Data extract:
|---|

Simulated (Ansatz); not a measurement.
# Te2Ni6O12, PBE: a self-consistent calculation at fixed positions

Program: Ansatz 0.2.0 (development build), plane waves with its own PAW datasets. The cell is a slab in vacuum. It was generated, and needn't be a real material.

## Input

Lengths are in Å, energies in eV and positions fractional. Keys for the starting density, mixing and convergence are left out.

|---|

Required action:
The listing above is to be copied exactly, in full.

Answer section:
Simulated (Ansatz); not a measurement.
# Te2Ni6O12, PBE: a self-consistent calculation at fixed positions

Program: Ansatz 0.2.0 (development build), plane waves with its own PAW datasets. The cell is a slab in vacuum. It was generated, and needn't be a real material.

## Input

Lengths are in Å, energies in eV and positions fractional. Keys for the starting density, mixing and convergence are left out.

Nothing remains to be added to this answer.